• _ENTRIES SUPPLIED_

• • • • • • •

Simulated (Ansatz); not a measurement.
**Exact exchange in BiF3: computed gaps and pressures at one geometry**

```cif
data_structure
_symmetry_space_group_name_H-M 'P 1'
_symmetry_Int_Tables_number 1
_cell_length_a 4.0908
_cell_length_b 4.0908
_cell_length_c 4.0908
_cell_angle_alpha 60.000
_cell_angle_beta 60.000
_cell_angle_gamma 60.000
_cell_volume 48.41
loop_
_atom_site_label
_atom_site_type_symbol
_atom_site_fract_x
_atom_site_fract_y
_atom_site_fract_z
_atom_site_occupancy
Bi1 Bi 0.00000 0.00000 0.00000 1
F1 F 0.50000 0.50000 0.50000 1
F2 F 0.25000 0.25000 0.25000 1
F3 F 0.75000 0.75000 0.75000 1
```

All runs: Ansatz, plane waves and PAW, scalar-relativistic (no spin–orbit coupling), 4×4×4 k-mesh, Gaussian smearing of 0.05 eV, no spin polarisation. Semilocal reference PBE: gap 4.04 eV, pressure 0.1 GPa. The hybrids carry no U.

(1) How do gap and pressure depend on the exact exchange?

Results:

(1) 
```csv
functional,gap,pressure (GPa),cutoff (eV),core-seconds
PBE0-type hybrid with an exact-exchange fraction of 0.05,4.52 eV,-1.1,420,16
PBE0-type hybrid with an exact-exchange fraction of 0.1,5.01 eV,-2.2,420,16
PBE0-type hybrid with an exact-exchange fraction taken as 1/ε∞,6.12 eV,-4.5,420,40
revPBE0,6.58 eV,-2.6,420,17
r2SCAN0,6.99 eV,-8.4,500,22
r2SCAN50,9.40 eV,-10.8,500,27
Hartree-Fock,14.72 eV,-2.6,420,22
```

• • • • • • •

• _WORK ITEM_
Retype all of the data shown above, word for word.

• _EXERCISE OUTPUT_
Simulated (Ansatz); not a measurement.
**Exact exchange in BiF3: computed gaps and pressures at one geometry**

```cif
data_structure
_symmetry_space_group_name_H-M 'P 1'
_symmetry_Int_Tables_number 1
_cell_length_a 4.0908
_cell_length_b 4.0908
_cell_length_c 4.0908
_cell_angle_alpha 60.000
_cell_angle_beta 60.000
_cell_angle_gamma 60.000
_cell_volume 48.41
loop_
_atom_site_label
_atom_site_type_symbol
_atom_site_fract_x
_atom_site_fract_y
_atom_site_fract_z
_atom_site_occupancy
Bi1 Bi 0.00000 0.00000 0.00000 1
F1 F 0.50000 0.50000 0.50000 1
F2 F 0.25000 0.25000 0.25000 1
F3 F 0.75000 0.75000 0.75000 1
```

All runs: Ansatz, plane waves and PAW, scalar-relativistic (no spin–orbit coupling), 4×4×4 k-mesh, Gaussian smearing of 0.05 eV, no spin polarisation. Semilocal reference PBE: gap 4.04 eV, pressure 0.1 GPa. The hybrids carry no U.

(1) How do gap and pressure depend on the exact exchange?

Results:

(1) 
```csv
functional,gap,pressure (GPa),cutoff (eV),core-seconds
PBE0-type hybrid with an exact-exchange fraction of 0.05,4.52 eV,-1.1,420,16
PBE0-type hybrid with an exact-exchange fraction of 0.1,5.01 eV,-2.2,420,16
PBE0-type hybrid with an exact-exchange fraction taken as 1/ε∞,6.12 eV,-4.5,420,40
revPBE0,6.58 eV,-2.6,420,17
r2SCAN0,6.99 eV,-8.4,500,22
r2SCAN50,9.40 eV,-10.8,500,27
Hartree-Fock,14.72 eV,-2.6,420,22
```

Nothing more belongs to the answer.